REQUIRED ACTION = Set out exactly, line by line, the stretch of data below that begins at the line containing "Computed with Ansatz" and ends at the line containing "The start was", with both ends kept.

·····

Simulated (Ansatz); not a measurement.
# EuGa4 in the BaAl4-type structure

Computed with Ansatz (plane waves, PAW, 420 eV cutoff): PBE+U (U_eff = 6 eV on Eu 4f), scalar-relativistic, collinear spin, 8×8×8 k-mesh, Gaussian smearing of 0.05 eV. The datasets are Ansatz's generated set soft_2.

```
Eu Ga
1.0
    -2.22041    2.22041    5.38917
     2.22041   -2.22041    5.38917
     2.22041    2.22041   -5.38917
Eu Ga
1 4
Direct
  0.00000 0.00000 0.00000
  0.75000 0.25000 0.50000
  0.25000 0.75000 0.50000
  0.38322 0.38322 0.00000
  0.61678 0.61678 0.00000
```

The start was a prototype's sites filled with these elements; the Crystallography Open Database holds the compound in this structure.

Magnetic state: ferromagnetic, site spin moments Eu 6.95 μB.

·····

TASK ANSWER =
Computed with Ansatz (plane waves, PAW, 420 eV cutoff): PBE+U (U_eff = 6 eV on Eu 4f), scalar-relativistic, collinear spin, 8×8×8 k-mesh, Gaussian smearing of 0.05 eV. The datasets are Ansatz's generated set soft_2.

```
Eu Ga
1.0
    -2.22041    2.22041    5.38917
     2.22041   -2.22041    5.38917
     2.22041    2.22041   -5.38917
Eu Ga
1 4
Direct
  0.00000 0.00000 0.00000
  0.75000 0.25000 0.50000
  0.25000 0.75000 0.50000
  0.38322 0.38322 0.00000
  0.61678 0.61678 0.00000
```

The start was a prototype's sites filled with these elements; the Crystallography Open Database holds the compound in this structure.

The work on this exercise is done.